## Action item
What you return must match the listing word for word.

## Supplied material
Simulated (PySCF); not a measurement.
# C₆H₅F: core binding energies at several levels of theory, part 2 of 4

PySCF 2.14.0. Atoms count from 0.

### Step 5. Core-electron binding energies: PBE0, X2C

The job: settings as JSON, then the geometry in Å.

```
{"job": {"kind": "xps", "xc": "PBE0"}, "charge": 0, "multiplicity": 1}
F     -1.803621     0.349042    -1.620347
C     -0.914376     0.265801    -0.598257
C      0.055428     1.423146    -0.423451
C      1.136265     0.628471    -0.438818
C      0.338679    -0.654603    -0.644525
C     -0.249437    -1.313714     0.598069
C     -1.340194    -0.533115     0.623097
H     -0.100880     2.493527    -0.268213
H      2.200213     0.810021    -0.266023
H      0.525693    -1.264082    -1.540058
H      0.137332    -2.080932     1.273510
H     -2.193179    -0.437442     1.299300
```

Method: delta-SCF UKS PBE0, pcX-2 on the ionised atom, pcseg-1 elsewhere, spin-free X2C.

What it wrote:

## Problem solution
Simulated (PySCF); not a measurement.
# C₆H₅F: core binding energies at several levels of theory, part 2 of 4

PySCF 2.14.0. Atoms count from 0.

### Step 5. Core-electron binding energies: PBE0, X2C

The job: settings as JSON, then the geometry in Å.

```
{"job": {"kind": "xps", "xc": "PBE0"}, "charge": 0, "multiplicity": 1}
F     -1.803621     0.349042    -1.620347
C     -0.914376     0.265801    -0.598257
C      0.055428     1.423146    -0.423451
C      1.136265     0.628471    -0.438818
C      0.338679    -0.654603    -0.644525
C     -0.249437    -1.313714     0.598069
C     -1.340194    -0.533115     0.623097
H     -0.100880     2.493527    -0.268213
H      2.200213     0.810021    -0.266023
H      0.525693    -1.264082    -1.540058
H      0.137332    -2.080932     1.273510
H     -2.193179    -0.437442     1.299300
```

Method: delta-SCF UKS PBE0, pcX-2 on the ionised atom, pcseg-1 elsewhere, spin-free X2C.

What it wrote:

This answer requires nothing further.